- **TASK ITEM**
Output only the lines from the start of the entries through the line holding "Single point, TB-mBJ**". Each line must match the original exactly.

- **DATASET CONTENT**
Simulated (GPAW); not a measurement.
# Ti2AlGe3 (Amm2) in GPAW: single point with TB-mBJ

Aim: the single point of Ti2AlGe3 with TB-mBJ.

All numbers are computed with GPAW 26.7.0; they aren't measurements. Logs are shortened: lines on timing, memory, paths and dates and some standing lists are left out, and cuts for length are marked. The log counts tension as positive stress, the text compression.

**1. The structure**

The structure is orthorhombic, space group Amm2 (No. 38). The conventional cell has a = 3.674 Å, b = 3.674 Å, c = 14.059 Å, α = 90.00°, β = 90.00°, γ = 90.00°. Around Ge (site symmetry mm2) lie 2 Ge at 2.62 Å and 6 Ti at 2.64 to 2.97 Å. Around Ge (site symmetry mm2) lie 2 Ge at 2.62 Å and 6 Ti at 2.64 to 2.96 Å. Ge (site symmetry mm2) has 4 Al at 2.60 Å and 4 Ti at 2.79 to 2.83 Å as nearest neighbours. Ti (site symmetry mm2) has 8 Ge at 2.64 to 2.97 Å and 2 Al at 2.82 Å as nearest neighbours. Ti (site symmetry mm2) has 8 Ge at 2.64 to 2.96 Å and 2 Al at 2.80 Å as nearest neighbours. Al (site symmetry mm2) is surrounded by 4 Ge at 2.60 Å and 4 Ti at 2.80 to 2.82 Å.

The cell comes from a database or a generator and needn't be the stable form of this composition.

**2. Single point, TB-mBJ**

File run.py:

- **WRITTEN REPLY**
Simulated (GPAW); not a measurement.
# Ti2AlGe3 (Amm2) in GPAW: single point with TB-mBJ

Aim: the single point of Ti2AlGe3 with TB-mBJ.

All numbers are computed with GPAW 26.7.0; they aren't measurements. Logs are shortened: lines on timing, memory, paths and dates and some standing lists are left out, and cuts for length are marked. The log counts tension as positive stress, the text compression.

**1. The structure**

The structure is orthorhombic, space group Amm2 (No. 38). The conventional cell has a = 3.674 Å, b = 3.674 Å, c = 14.059 Å, α = 90.00°, β = 90.00°, γ = 90.00°. Around Ge (site symmetry mm2) lie 2 Ge at 2.62 Å and 6 Ti at 2.64 to 2.97 Å. Around Ge (site symmetry mm2) lie 2 Ge at 2.62 Å and 6 Ti at 2.64 to 2.96 Å. Ge (site symmetry mm2) has 4 Al at 2.60 Å and 4 Ti at 2.79 to 2.83 Å as nearest neighbours. Ti (site symmetry mm2) has 8 Ge at 2.64 to 2.97 Å and 2 Al at 2.82 Å as nearest neighbours. Ti (site symmetry mm2) has 8 Ge at 2.64 to 2.96 Å and 2 Al at 2.80 Å as nearest neighbours. Al (site symmetry mm2) is surrounded by 4 Ge at 2.60 Å and 4 Ti at 2.80 to 2.82 Å.

The cell comes from a database or a generator and needn't be the stable form of this composition.

**2. Single point, TB-mBJ**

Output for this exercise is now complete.